* [REQUIREMENT]:
In your reply, write out each entry exactly as given.

* [RECORDS PROVIDED]:
◆ ◆ ◆ ◆ ◆ ◆ ◆

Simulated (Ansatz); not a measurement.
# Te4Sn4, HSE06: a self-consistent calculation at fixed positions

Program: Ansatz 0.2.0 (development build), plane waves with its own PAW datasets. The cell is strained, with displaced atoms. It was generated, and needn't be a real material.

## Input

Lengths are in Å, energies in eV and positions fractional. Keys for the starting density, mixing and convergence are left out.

◆ ◆ ◆ ◆ ◆ ◆ ◆

* [WRITTEN RESPONSE]:
Simulated (Ansatz); not a measurement.
# Te4Sn4, HSE06: a self-consistent calculation at fixed positions

Program: Ansatz 0.2.0 (development build), plane waves with its own PAW datasets. The cell is strained, with displaced atoms. It was generated, and needn't be a real material.

## Input

Lengths are in Å, energies in eV and positions fractional. Keys for the starting density, mixing and convergence are left out.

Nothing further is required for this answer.